Extracted records
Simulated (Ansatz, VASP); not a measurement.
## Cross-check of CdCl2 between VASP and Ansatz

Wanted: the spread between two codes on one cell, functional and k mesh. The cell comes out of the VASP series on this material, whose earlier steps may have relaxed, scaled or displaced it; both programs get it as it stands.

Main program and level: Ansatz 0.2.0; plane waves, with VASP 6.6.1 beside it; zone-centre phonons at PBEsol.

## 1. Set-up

Work request
Nothing but an exact repetition of the entries is expected here.

Answer space
Simulated (Ansatz, VASP); not a measurement.
## Cross-check of CdCl2 between VASP and Ansatz

Wanted: the spread between two codes on one cell, functional and k mesh. The cell comes out of the VASP series on this material, whose earlier steps may have relaxed, scaled or displaced it; both programs get it as it stands.

Main program and level: Ansatz 0.2.0; plane waves, with VASP 6.6.1 beside it; zone-centre phonons at PBEsol.

## 1. Set-up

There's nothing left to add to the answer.